* [Required action]
After the line containing "# NTh, a composed", write nothing more; before it, reproduce every line of the material below exactly, starting with the first.

——————————

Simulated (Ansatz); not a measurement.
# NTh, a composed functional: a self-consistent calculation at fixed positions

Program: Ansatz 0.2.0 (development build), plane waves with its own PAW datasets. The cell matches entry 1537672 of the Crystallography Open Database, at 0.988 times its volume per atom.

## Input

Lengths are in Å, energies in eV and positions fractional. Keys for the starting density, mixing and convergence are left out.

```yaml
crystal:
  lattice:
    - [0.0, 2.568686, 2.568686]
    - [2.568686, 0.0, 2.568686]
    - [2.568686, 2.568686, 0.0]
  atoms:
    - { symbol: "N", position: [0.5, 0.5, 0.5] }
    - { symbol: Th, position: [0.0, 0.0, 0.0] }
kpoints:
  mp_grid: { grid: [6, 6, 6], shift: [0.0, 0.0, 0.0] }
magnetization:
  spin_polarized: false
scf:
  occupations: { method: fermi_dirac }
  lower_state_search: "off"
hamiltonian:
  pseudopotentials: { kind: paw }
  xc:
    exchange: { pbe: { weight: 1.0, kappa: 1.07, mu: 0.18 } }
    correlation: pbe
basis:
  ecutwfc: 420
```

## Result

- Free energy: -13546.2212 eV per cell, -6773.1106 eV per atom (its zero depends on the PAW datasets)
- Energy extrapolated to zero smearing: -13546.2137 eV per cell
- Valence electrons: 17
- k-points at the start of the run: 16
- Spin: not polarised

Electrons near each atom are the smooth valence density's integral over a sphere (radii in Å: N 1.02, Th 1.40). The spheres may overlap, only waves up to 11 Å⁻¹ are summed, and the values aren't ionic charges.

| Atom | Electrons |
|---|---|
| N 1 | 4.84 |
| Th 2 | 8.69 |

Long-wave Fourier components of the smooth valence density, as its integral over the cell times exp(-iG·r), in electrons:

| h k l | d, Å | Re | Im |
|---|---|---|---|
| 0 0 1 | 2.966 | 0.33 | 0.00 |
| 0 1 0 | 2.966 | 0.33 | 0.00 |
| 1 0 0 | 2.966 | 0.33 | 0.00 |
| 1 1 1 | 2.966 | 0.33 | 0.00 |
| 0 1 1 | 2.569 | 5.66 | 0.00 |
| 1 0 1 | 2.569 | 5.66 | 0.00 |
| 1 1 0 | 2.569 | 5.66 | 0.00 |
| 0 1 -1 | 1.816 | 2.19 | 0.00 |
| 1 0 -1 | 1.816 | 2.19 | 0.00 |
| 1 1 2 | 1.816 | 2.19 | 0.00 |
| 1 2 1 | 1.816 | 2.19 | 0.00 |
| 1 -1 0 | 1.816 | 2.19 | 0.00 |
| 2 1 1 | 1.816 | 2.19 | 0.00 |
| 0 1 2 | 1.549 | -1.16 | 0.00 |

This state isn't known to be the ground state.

——————————

* [Expected answer]
Simulated (Ansatz); not a measurement.
# NTh, a composed functional: a self-consistent calculation at fixed positions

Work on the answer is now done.